> _ACTIVITY_:
Each line from the start of the entries through the line that contains "## InP: VASP beside Ansatz" should be output exactly, please.

> _DATA RECORDS_:
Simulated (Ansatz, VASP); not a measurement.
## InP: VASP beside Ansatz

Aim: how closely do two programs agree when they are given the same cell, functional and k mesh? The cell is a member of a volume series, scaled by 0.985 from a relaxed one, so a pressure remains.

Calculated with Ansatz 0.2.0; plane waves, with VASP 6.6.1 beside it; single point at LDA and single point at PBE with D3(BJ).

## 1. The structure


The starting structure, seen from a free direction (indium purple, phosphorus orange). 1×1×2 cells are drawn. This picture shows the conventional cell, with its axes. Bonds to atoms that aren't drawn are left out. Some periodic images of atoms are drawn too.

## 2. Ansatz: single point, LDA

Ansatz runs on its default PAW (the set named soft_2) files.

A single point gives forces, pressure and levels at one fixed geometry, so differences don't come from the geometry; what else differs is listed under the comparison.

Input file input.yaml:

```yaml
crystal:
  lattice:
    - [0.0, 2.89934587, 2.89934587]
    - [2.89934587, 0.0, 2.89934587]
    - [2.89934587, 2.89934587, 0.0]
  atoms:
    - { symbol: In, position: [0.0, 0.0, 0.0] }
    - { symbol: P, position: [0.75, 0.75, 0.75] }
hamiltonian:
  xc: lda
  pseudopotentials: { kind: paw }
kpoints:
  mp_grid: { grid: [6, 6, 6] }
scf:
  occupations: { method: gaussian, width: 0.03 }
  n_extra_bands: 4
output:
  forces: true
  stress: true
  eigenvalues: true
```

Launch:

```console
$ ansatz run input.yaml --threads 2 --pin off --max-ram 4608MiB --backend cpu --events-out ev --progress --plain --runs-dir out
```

> _WRITTEN REPLY_:
Simulated (Ansatz, VASP); not a measurement.
## InP: VASP beside Ansatz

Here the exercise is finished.